### Provided information
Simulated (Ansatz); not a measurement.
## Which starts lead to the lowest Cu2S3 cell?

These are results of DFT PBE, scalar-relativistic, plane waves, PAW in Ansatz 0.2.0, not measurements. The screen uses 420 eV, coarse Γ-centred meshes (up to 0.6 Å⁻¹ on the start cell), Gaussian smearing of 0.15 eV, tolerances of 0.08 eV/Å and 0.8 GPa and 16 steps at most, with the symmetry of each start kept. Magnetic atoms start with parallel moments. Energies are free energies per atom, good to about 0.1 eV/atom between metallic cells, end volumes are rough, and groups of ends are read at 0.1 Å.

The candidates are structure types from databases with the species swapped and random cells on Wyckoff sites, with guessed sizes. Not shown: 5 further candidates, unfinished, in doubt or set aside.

### Brief
Give back exactly the lines above starting at the line where "## Which starts" appears and ending at the line where "These are results" appears, both included, with no other lines.

### Exercise response
## Which starts lead to the lowest Cu2S3 cell?

These are results of DFT PBE, scalar-relativistic, plane waves, PAW in Ansatz 0.2.0, not measurements. The screen uses 420 eV, coarse Γ-centred meshes (up to 0.6 Å⁻¹ on the start cell), Gaussian smearing of 0.15 eV, tolerances of 0.08 eV/Å and 0.8 GPa and 16 steps at most, with the symmetry of each start kept. Magnetic atoms start with parallel moments. Energies are free energies per atom, good to about 0.1 eV/atom between metallic cells, end volumes are rough, and groups of ends are read at 0.1 Å.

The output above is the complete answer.